* Requirement *
Could you retype, exactly as written, every line from the top of the records through the line that contains "Ansatz relaxed the"?

* Supplied entries *
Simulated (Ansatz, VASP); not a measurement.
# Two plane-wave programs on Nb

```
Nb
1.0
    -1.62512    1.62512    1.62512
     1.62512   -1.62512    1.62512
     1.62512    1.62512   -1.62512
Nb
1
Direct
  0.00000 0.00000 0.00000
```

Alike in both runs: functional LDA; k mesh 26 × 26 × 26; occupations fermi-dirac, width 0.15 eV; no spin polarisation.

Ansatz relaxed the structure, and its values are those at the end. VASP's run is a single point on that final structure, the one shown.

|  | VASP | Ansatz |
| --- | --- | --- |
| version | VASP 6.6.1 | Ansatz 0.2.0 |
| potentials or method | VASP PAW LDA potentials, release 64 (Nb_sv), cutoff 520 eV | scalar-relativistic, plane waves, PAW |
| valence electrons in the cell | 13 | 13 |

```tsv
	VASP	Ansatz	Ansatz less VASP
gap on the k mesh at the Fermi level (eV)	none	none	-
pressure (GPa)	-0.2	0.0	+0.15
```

* Task output *
Simulated (Ansatz, VASP); not a measurement.
# Two plane-wave programs on Nb

```
Nb
1.0
    -1.62512    1.62512    1.62512
     1.62512   -1.62512    1.62512
     1.62512    1.62512   -1.62512
Nb
1
Direct
  0.00000 0.00000 0.00000
```

Alike in both runs: functional LDA; k mesh 26 × 26 × 26; occupations fermi-dirac, width 0.15 eV; no spin polarisation.

Ansatz relaxed the structure, and its values are those at the end. VASP's run is a single point on that final structure, the one shown.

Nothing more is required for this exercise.